::::::::
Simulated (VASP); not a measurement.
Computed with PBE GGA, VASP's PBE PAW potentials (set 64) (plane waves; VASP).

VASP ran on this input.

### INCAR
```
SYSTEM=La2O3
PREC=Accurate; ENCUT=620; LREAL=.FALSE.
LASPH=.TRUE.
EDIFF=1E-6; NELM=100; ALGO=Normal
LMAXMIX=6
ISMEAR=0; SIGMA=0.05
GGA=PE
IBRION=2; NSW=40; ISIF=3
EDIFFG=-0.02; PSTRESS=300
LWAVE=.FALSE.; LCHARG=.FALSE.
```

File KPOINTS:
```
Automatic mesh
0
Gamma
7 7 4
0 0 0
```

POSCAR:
::::::::

__Required action__.
Repeat the lines above exactly.

__Answer section__.
Simulated (VASP); not a measurement.
Computed with PBE GGA, VASP's PBE PAW potentials (set 64) (plane waves; VASP).

VASP ran on this input.

### INCAR
```
SYSTEM=La2O3
PREC=Accurate; ENCUT=620; LREAL=.FALSE.
LASPH=.TRUE.
EDIFF=1E-6; NELM=100; ALGO=Normal
LMAXMIX=6
ISMEAR=0; SIGMA=0.05
GGA=PE
IBRION=2; NSW=40; ISIF=3
EDIFFG=-0.02; PSTRESS=300
LWAVE=.FALSE.; LCHARG=.FALSE.
```

File KPOINTS:
```
Automatic mesh
0
Gamma
7 7 4
0 0 0
```

POSCAR:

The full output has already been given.